* [Work request] Look for the line that has "The picture is" in the material below; please repeat it and every line after it, exactly, up to and including the line that has "Sulfur: up to", and nothing else.

* [Supplied material]
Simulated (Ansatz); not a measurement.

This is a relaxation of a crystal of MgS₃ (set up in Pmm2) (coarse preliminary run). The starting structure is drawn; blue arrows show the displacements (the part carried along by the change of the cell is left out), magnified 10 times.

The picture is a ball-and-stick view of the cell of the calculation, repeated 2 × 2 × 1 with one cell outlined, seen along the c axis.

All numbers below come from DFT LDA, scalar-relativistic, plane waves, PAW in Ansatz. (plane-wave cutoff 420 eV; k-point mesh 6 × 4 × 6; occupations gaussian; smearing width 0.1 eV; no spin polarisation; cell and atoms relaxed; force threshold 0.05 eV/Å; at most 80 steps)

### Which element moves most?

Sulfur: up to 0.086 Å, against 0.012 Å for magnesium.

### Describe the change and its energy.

* [Expected answer]
The picture is a ball-and-stick view of the cell of the calculation, repeated 2 × 2 × 1 with one cell outlined, seen along the c axis.

All numbers below come from DFT LDA, scalar-relativistic, plane waves, PAW in Ansatz. (plane-wave cutoff 420 eV; k-point mesh 6 × 4 × 6; occupations gaussian; smearing width 0.1 eV; no spin polarisation; cell and atoms relaxed; force threshold 0.05 eV/Å; at most 80 steps)

### Which element moves most?

Sulfur: up to 0.086 Å, against 0.012 Å for magnesium.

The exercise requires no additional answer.